* [WORK ORDER]
When the line with "-92.9 | -115.1 |" appears below, start repeating lines exactly, and keep going through the line with "-20.2 | -28.1 |"; add nothing outside that span.

* [DATA SUPPLIED]
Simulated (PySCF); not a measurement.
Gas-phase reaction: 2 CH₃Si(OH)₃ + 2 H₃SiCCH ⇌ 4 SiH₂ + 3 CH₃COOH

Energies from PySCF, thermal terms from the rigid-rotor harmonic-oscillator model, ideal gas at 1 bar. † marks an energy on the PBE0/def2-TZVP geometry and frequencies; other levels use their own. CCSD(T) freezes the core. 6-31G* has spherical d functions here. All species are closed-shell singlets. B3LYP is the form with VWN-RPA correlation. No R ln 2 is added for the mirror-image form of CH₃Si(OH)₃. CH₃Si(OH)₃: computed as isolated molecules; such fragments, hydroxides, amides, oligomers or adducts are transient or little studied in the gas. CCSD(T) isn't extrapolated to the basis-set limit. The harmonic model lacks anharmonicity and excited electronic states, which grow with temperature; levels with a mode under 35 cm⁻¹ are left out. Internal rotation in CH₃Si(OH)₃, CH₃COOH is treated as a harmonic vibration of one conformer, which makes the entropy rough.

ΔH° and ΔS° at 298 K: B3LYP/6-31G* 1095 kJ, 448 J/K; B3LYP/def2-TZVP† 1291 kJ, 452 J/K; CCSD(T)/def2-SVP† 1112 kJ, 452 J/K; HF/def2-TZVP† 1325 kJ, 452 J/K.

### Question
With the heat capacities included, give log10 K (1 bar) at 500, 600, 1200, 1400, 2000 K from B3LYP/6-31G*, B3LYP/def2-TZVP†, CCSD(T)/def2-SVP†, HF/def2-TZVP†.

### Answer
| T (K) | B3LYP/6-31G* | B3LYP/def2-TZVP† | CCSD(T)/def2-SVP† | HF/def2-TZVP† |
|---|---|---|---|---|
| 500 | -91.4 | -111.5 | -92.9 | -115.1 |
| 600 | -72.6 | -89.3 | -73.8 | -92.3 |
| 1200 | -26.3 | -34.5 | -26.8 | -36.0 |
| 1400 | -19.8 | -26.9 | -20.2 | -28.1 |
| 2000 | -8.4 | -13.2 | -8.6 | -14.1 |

* [EXERCISE OUTPUT]
| 500 | -91.4 | -111.5 | -92.9 | -115.1 |
| 600 | -72.6 | -89.3 | -73.8 | -92.3 |
| 1200 | -26.3 | -34.5 | -26.8 | -36.0 |
| 1400 | -19.8 | -26.9 | -20.2 | -28.1 |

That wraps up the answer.